--------------------------------

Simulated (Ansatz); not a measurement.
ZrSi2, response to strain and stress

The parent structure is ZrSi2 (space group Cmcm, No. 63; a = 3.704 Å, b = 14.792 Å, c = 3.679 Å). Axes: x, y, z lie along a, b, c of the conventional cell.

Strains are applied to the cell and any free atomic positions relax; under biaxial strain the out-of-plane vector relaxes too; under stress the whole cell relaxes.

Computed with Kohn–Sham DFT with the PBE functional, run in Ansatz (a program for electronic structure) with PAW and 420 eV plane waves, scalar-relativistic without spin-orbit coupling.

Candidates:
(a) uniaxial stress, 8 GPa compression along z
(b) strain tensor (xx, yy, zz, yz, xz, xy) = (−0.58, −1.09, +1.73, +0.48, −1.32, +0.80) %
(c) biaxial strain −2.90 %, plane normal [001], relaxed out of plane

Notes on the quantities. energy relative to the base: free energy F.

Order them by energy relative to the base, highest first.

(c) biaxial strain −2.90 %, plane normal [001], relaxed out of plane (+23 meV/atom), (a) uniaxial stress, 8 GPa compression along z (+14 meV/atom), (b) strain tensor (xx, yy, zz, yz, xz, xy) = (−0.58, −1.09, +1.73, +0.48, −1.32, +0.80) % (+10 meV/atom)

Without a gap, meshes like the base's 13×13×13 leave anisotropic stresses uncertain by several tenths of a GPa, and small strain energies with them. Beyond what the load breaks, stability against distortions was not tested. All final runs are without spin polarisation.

--------------------------------

**WORK ITEM**
Retype only the lines above between the line with "The parent structure" and the line with "Strains are applied", counting those two lines as well, and keep every character as it is.

**YOUR RESPONSE**
The parent structure is ZrSi2 (space group Cmcm, No. 63; a = 3.704 Å, b = 14.792 Å, c = 3.679 Å). Axes: x, y, z lie along a, b, c of the conventional cell.

Strains are applied to the cell and any free atomic positions relax; under biaxial strain the out-of-plane vector relaxes too; under stress the whole cell relaxes.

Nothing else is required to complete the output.